Assigned task
From the records below, transcribe only the lines running from the one with "# (CH2)4 chain" through the one with "The bridge and". Keep both of those end lines.

......

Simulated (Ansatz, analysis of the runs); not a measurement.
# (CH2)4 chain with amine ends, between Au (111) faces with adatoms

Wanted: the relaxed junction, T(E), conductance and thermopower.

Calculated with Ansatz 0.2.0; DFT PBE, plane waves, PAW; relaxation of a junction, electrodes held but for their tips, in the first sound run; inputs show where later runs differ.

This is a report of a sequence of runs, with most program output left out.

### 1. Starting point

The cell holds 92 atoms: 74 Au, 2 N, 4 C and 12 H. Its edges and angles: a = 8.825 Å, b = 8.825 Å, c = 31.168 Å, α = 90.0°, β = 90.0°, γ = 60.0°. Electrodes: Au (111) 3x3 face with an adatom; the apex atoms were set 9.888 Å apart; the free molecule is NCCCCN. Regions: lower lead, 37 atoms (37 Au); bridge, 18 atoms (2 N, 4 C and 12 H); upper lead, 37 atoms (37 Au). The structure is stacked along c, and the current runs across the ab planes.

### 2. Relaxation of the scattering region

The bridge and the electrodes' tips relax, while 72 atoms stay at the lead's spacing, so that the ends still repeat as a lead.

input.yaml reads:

......

Written answer
# (CH2)4 chain with amine ends, between Au (111) faces with adatoms

Wanted: the relaxed junction, T(E), conductance and thermopower.

Calculated with Ansatz 0.2.0; DFT PBE, plane waves, PAW; relaxation of a junction, electrodes held but for their tips, in the first sound run; inputs show where later runs differ.

This is a report of a sequence of runs, with most program output left out.

### 1. Starting point

The cell holds 92 atoms: 74 Au, 2 N, 4 C and 12 H. Its edges and angles: a = 8.825 Å, b = 8.825 Å, c = 31.168 Å, α = 90.0°, β = 90.0°, γ = 60.0°. Electrodes: Au (111) 3x3 face with an adatom; the apex atoms were set 9.888 Å apart; the free molecule is NCCCCN. Regions: lower lead, 37 atoms (37 Au); bridge, 18 atoms (2 N, 4 C and 12 H); upper lead, 37 atoms (37 Au). The structure is stacked along c, and the current runs across the ab planes.

### 2. Relaxation of the scattering region

The bridge and the electrodes' tips relax, while 72 atoms stay at the lead's spacing, so that the ends still repeat as a lead.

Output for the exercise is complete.